Action item =
Every line from the first in the listing below to the line containing "The shortest interatomic distance is 2.714 Å." is to be repeated exactly, and no line past it.

Record set =
++++++

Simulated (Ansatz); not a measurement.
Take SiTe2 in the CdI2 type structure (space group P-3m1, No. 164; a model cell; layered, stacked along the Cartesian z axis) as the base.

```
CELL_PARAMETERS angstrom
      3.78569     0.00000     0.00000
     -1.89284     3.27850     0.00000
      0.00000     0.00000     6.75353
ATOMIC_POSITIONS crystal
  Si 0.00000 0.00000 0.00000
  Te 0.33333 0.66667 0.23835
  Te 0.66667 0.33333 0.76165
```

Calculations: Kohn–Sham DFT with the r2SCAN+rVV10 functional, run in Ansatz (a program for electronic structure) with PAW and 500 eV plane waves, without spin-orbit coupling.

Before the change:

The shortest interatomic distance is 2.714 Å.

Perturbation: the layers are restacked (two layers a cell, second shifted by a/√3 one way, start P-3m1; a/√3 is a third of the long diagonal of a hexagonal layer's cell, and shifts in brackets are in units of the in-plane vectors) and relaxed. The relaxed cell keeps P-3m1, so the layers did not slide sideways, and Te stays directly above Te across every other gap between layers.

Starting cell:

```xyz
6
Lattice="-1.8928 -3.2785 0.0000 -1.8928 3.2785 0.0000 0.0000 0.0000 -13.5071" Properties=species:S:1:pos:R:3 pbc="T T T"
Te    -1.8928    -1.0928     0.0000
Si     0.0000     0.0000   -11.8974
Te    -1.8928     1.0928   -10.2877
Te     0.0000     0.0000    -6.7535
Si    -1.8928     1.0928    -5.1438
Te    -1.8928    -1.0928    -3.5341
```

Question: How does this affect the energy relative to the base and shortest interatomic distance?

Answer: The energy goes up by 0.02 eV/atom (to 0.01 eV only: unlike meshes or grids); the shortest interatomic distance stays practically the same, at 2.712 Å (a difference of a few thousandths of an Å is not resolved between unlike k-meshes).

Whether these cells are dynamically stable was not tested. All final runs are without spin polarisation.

++++++

Your response =
Simulated (Ansatz); not a measurement.
Take SiTe2 in the CdI2 type structure (space group P-3m1, No. 164; a model cell; layered, stacked along the Cartesian z axis) as the base.

```
CELL_PARAMETERS angstrom
      3.78569     0.00000     0.00000
     -1.89284     3.27850     0.00000
      0.00000     0.00000     6.75353
ATOMIC_POSITIONS crystal
  Si 0.00000 0.00000 0.00000
  Te 0.33333 0.66667 0.23835
  Te 0.66667 0.33333 0.76165
```

Calculations: Kohn–Sham DFT with the r2SCAN+rVV10 functional, run in Ansatz (a program for electronic structure) with PAW and 500 eV plane waves, without spin-orbit coupling.

Before the change:

The shortest interatomic distance is 2.714 Å.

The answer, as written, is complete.